→ Work request:
Up to and including the line that contains "- Energy extrapolated", write out each line of the material from its first line, exactly.

(Data section)

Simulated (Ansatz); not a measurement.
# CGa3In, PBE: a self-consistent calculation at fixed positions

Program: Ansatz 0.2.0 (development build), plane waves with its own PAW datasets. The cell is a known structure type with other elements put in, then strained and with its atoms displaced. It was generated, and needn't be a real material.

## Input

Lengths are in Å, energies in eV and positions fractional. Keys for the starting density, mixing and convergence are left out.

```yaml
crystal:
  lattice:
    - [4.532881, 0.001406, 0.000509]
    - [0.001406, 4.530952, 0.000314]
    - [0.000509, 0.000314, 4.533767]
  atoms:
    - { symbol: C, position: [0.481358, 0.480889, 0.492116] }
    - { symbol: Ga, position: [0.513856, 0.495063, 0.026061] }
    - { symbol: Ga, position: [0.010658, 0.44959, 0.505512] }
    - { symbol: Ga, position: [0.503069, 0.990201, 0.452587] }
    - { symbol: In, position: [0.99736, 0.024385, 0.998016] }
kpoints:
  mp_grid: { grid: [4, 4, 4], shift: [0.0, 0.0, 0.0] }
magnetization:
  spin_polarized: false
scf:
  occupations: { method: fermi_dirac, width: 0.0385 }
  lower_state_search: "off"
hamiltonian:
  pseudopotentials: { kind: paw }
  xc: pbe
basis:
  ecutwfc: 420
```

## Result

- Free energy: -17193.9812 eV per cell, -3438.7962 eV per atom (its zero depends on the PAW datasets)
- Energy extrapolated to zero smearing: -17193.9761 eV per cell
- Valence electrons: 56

(End Data section)

→ Problem solution:
Simulated (Ansatz); not a measurement.
# CGa3In, PBE: a self-consistent calculation at fixed positions

Program: Ansatz 0.2.0 (development build), plane waves with its own PAW datasets. The cell is a known structure type with other elements put in, then strained and with its atoms displaced. It was generated, and needn't be a real material.

## Input

Lengths are in Å, energies in eV and positions fractional. Keys for the starting density, mixing and convergence are left out.

```yaml
crystal:
  lattice:
    - [4.532881, 0.001406, 0.000509]
    - [0.001406, 4.530952, 0.000314]
    - [0.000509, 0.000314, 4.533767]
  atoms:
    - { symbol: C, position: [0.481358, 0.480889, 0.492116] }
    - { symbol: Ga, position: [0.513856, 0.495063, 0.026061] }
    - { symbol: Ga, position: [0.010658, 0.44959, 0.505512] }
    - { symbol: Ga, position: [0.503069, 0.990201, 0.452587] }
    - { symbol: In, position: [0.99736, 0.024385, 0.998016] }
kpoints:
  mp_grid: { grid: [4, 4, 4], shift: [0.0, 0.0, 0.0] }
magnetization:
  spin_polarized: false
scf:
  occupations: { method: fermi_dirac, width: 0.0385 }
  lower_state_search: "off"
hamiltonian:
  pseudopotentials: { kind: paw }
  xc: pbe
basis:
  ecutwfc: 420
```

## Result

- Free energy: -17193.9812 eV per cell, -3438.7962 eV per atom (its zero depends on the PAW datasets)
- Energy extrapolated to zero smearing: -17193.9761 eV per cell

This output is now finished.